→ **DATA SUPPLIED**:
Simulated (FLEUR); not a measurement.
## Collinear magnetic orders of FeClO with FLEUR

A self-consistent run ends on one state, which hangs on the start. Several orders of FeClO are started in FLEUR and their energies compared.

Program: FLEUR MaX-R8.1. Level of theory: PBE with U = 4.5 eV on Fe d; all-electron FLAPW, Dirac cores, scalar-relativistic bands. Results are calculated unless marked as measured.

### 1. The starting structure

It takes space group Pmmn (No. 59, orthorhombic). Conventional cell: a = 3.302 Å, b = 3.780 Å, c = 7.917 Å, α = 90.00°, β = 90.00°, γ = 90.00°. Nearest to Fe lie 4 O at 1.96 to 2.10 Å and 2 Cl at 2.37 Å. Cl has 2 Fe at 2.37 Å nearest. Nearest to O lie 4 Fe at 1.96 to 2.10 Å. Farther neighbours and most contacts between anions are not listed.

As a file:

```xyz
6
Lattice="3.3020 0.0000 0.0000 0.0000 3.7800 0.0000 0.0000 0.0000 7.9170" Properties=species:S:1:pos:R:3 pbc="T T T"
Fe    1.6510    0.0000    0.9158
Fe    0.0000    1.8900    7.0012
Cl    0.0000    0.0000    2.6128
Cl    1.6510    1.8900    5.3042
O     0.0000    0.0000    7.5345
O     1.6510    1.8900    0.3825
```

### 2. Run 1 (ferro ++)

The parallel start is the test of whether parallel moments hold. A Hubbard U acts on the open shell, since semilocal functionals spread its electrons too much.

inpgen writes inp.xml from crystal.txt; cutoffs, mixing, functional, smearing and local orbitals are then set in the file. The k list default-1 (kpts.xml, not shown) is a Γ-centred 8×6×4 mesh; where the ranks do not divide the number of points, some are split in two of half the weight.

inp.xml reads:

→ **WORK ITEM**: The first line of the records and every line down to the line with "A self-consistent run" must be quoted exactly; leave out all else.

→ **RESPONSE BOX**:
Simulated (FLEUR); not a measurement.
## Collinear magnetic orders of FeClO with FLEUR

A self-consistent run ends on one state, which hangs on the start. Several orders of FeClO are started in FLEUR and their energies compared.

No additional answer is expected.